*** Opening of Study material ***

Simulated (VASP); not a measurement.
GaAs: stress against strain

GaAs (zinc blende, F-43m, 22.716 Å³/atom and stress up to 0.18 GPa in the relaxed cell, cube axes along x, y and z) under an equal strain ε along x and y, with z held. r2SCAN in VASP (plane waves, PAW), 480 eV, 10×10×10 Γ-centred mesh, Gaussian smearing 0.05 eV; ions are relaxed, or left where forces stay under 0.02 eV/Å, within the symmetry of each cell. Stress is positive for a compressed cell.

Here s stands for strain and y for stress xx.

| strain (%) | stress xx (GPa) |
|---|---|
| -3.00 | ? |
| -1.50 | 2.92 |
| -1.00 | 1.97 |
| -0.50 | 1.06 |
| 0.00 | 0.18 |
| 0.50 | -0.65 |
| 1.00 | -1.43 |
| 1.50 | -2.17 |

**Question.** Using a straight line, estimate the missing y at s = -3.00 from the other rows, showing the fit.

*** Close of Study material ***

» Requirement:
Nothing in the material may be left out; write it all out verbatim.

» Problem solution:
Simulated (VASP); not a measurement.
GaAs: stress against strain

GaAs (zinc blende, F-43m, 22.716 Å³/atom and stress up to 0.18 GPa in the relaxed cell, cube axes along x, y and z) under an equal strain ε along x and y, with z held. r2SCAN in VASP (plane waves, PAW), 480 eV, 10×10×10 Γ-centred mesh, Gaussian smearing 0.05 eV; ions are relaxed, or left where forces stay under 0.02 eV/Å, within the symmetry of each cell. Stress is positive for a compressed cell.

Here s stands for strain and y for stress xx.

| strain (%) | stress xx (GPa) |
|---|---|
| -3.00 | ? |
| -1.50 | 2.92 |
| -1.00 | 1.97 |
| -0.50 | 1.06 |
| 0.00 | 0.18 |
| 0.50 | -0.65 |
| 1.00 | -1.43 |
| 1.50 | -2.17 |

**Question.** Using a straight line, estimate the missing y at s = -3.00 from the other rows, showing the fit.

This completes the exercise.